_Work task_: Please output the entries below without altering a single character.

_Information_:
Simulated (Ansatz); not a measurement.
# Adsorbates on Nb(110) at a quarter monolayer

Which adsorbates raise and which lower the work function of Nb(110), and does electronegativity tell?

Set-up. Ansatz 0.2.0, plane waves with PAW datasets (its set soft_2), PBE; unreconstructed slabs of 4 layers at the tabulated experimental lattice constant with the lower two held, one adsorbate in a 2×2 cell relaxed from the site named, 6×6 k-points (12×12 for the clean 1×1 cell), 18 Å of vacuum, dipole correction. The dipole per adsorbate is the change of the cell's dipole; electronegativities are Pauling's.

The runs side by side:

_Worked solution_:
Simulated (Ansatz); not a measurement.
# Adsorbates on Nb(110) at a quarter monolayer

Which adsorbates raise and which lower the work function of Nb(110), and does electronegativity tell?

Set-up. Ansatz 0.2.0, plane waves with PAW datasets (its set soft_2), PBE; unreconstructed slabs of 4 layers at the tabulated experimental lattice constant with the lower two held, one adsorbate in a 2×2 cell relaxed from the site named, 6×6 k-points (12×12 for the clean 1×1 cell), 18 Å of vacuum, dipole correction. The dipole per adsorbate is the change of the cell's dipole; electronegativities are Pauling's.

The runs side by side:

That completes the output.